Work order: Range to output from the entries below: the line containing "Frames of a" through the line containing "The calculation used". Set it down exactly, ends included, nothing else.

Record set:
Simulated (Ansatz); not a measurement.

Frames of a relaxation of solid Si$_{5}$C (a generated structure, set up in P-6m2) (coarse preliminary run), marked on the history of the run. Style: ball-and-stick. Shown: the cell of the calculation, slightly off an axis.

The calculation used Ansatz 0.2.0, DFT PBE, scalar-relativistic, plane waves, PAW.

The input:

Task response:
Frames of a relaxation of solid Si$_{5}$C (a generated structure, set up in P-6m2) (coarse preliminary run), marked on the history of the run. Style: ball-and-stick. Shown: the cell of the calculation, slightly off an axis.

The calculation used Ansatz 0.2.0, DFT PBE, scalar-relativistic, plane waves, PAW.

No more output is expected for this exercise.